## Data supplied
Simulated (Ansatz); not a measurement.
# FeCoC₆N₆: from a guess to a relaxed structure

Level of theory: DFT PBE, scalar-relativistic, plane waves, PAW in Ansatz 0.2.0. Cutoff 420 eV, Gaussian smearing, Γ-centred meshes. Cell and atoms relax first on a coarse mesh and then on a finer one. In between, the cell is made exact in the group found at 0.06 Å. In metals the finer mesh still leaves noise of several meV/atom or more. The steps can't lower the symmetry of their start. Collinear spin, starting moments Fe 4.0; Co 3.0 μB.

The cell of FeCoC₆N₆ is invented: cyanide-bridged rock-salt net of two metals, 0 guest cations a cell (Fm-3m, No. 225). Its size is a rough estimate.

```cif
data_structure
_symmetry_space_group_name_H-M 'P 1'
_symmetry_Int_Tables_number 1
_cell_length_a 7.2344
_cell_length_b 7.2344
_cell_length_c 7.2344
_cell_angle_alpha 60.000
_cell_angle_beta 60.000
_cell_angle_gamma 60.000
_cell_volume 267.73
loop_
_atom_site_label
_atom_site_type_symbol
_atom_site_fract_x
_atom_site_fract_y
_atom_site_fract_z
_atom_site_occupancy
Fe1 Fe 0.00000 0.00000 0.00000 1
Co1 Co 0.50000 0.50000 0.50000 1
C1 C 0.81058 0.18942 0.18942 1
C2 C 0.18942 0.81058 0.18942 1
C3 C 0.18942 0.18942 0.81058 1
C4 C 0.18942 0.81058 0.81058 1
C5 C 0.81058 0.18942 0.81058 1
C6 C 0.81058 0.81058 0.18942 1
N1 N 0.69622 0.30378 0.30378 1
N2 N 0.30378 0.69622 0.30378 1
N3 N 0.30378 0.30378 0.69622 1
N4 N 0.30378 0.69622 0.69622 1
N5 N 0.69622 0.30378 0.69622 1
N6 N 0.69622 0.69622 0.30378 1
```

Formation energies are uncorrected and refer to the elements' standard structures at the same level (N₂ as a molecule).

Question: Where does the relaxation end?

## Work order
Each line above from the one with "The cell of" up to and including the one with "Formation energies are" must be set down exactly, and no line outside that span may appear.

## Answer space
The cell of FeCoC₆N₆ is invented: cyanide-bridged rock-salt net of two metals, 0 guest cations a cell (Fm-3m, No. 225). Its size is a rough estimate.

```cif
data_structure
_symmetry_space_group_name_H-M 'P 1'
_symmetry_Int_Tables_number 1
_cell_length_a 7.2344
_cell_length_b 7.2344
_cell_length_c 7.2344
_cell_angle_alpha 60.000
_cell_angle_beta 60.000
_cell_angle_gamma 60.000
_cell_volume 267.73
loop_
_atom_site_label
_atom_site_type_symbol
_atom_site_fract_x
_atom_site_fract_y
_atom_site_fract_z
_atom_site_occupancy
Fe1 Fe 0.00000 0.00000 0.00000 1
Co1 Co 0.50000 0.50000 0.50000 1
C1 C 0.81058 0.18942 0.18942 1
C2 C 0.18942 0.81058 0.18942 1
C3 C 0.18942 0.18942 0.81058 1
C4 C 0.18942 0.81058 0.81058 1
C5 C 0.81058 0.18942 0.81058 1
C6 C 0.81058 0.81058 0.18942 1
N1 N 0.69622 0.30378 0.30378 1
N2 N 0.30378 0.69622 0.30378 1
N3 N 0.30378 0.30378 0.69622 1
N4 N 0.30378 0.69622 0.69622 1
N5 N 0.69622 0.30378 0.69622 1
N6 N 0.69622 0.69622 0.30378 1
```

Formation energies are uncorrected and refer to the elements' standard structures at the same level (N₂ as a molecule).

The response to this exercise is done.